───── Extracted material ─────
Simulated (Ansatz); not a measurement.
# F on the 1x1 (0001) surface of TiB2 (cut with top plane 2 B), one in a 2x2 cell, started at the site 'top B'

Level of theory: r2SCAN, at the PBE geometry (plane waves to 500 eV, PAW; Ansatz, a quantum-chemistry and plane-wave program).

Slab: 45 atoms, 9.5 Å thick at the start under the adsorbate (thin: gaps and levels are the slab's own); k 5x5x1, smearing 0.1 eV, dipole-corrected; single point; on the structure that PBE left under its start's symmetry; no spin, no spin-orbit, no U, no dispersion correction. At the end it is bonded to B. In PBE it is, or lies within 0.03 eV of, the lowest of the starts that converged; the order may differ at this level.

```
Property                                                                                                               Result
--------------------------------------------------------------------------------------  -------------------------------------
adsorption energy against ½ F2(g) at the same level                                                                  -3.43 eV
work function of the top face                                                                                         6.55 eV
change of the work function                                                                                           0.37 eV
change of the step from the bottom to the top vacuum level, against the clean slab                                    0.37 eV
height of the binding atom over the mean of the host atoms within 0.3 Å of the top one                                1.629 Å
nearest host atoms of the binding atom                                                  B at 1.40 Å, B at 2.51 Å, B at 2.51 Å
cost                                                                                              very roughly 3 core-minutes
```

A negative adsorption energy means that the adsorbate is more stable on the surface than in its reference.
─────

### Requirement
Each line from the start of the listing above through the line containing "Level of theory: r2SCAN, at" should be copied exactly, please, with no other lines added.

### Response area
Simulated (Ansatz); not a measurement.
# F on the 1x1 (0001) surface of TiB2 (cut with top plane 2 B), one in a 2x2 cell, started at the site 'top B'

Level of theory: r2SCAN, at the PBE geometry (plane waves to 500 eV, PAW; Ansatz, a quantum-chemistry and plane-wave program).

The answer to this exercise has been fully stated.